* [REQUIREMENT]
Look below for the line that has "## (1) The starting structure". Set down the lines from there through the line that has "The starting geometry", exactly as written.

*** Begin section ***

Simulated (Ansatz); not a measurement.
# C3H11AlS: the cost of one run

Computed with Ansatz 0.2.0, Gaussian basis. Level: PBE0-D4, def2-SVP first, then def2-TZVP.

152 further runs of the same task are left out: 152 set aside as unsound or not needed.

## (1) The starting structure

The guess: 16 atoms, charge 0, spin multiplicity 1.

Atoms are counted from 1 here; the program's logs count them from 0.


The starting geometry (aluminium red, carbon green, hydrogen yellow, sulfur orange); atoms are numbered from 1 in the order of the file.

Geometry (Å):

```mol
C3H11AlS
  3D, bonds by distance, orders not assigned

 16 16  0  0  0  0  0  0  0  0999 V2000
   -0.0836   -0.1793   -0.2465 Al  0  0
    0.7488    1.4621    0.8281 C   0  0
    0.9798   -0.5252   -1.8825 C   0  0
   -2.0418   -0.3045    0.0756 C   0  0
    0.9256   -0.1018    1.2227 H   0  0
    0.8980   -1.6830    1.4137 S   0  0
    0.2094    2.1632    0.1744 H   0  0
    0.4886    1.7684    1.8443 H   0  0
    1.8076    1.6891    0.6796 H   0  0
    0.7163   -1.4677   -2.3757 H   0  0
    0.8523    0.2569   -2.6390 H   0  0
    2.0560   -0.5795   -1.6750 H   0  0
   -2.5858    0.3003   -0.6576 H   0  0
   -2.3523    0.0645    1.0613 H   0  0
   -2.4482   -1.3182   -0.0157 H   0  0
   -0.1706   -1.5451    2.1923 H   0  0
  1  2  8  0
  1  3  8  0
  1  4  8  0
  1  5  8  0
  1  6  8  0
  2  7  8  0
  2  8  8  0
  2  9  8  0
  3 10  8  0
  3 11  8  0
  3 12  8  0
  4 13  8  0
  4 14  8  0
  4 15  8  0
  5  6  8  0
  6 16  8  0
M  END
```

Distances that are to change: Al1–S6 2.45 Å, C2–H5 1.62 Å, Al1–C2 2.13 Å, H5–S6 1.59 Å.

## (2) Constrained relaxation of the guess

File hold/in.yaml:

*** End section ***

* [RESULT]
## (1) The starting structure

The guess: 16 atoms, charge 0, spin multiplicity 1.

Atoms are counted from 1 here; the program's logs count them from 0.


The starting geometry (aluminium red, carbon green, hydrogen yellow, sulfur orange); atoms are numbered from 1 in the order of the file.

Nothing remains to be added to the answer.